Brief>
Please set down every entry below exactly as given.

Supplied records>
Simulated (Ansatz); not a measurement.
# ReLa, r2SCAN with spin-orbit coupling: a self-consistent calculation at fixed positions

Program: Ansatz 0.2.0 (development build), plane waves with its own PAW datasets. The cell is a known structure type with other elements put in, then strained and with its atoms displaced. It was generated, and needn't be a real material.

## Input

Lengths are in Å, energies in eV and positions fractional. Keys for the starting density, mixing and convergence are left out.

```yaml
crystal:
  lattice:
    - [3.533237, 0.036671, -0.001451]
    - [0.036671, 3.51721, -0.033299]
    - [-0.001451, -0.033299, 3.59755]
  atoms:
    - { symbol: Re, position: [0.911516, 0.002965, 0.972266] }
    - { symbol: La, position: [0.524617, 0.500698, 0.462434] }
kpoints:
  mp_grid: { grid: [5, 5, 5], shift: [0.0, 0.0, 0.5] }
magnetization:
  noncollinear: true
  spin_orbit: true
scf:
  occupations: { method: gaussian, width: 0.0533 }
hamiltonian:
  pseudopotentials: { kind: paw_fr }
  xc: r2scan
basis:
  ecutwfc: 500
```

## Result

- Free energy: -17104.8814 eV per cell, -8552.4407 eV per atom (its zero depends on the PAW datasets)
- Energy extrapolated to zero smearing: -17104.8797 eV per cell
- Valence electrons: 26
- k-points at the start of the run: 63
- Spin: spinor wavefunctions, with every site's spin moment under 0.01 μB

Response>
Simulated (Ansatz); not a measurement.
# ReLa, r2SCAN with spin-orbit coupling: a self-consistent calculation at fixed positions

Program: Ansatz 0.2.0 (development build), plane waves with its own PAW datasets. The cell is a known structure type with other elements put in, then strained and with its atoms displaced. It was generated, and needn't be a real material.

## Input

Lengths are in Å, energies in eV and positions fractional. Keys for the starting density, mixing and convergence are left out.

```yaml
crystal:
  lattice:
    - [3.533237, 0.036671, -0.001451]
    - [0.036671, 3.51721, -0.033299]
    - [-0.001451, -0.033299, 3.59755]
  atoms:
    - { symbol: Re, position: [0.911516, 0.002965, 0.972266] }
    - { symbol: La, position: [0.524617, 0.500698, 0.462434] }
kpoints:
  mp_grid: { grid: [5, 5, 5], shift: [0.0, 0.0, 0.5] }
magnetization:
  noncollinear: true
  spin_orbit: true
scf:
  occupations: { method: gaussian, width: 0.0533 }
hamiltonian:
  pseudopotentials: { kind: paw_fr }
  xc: r2scan
basis:
  ecutwfc: 500
```

## Result

- Free energy: -17104.8814 eV per cell, -8552.4407 eV per atom (its zero depends on the PAW datasets)
- Energy extrapolated to zero smearing: -17104.8797 eV per cell
- Valence electrons: 26
- k-points at the start of the run: 63
- Spin: spinor wavefunctions, with every site's spin moment under 0.01 μB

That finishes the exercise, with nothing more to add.